> **Data under study**
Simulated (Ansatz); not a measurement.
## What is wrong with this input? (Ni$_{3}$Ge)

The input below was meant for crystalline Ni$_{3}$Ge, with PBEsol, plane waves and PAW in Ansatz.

> **Brief**
Write out the data above once more, exactly as it stands.

> **Answer space**
Simulated (Ansatz); not a measurement.
## What is wrong with this input? (Ni$_{3}$Ge)

The input below was meant for crystalline Ni$_{3}$Ge, with PBEsol, plane waves and PAW in Ansatz.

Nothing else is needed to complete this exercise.